_Required action:_ From the listing below, copy only the lines running from the line that contains "Method: r²SCAN+D4 in" to the line that contains "- Work function: 4.86 eV", both included.

_Study material:_
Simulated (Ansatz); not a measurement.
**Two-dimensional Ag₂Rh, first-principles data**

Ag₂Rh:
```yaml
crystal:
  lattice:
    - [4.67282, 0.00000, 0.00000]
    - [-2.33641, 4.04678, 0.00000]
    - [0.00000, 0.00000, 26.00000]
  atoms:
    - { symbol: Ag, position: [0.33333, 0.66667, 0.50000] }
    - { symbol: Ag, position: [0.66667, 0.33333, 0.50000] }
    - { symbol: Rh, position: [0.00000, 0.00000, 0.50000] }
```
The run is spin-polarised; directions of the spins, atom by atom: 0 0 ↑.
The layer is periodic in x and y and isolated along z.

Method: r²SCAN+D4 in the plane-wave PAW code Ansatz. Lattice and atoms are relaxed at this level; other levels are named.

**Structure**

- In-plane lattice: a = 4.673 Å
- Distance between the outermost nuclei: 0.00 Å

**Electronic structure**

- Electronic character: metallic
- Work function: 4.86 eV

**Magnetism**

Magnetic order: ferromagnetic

_Task response:_
Method: r²SCAN+D4 in the plane-wave PAW code Ansatz. Lattice and atoms are relaxed at this level; other levels are named.

**Structure**

- In-plane lattice: a = 4.673 Å
- Distance between the outermost nuclei: 0.00 Å

**Electronic structure**

- Electronic character: metallic
- Work function: 4.86 eV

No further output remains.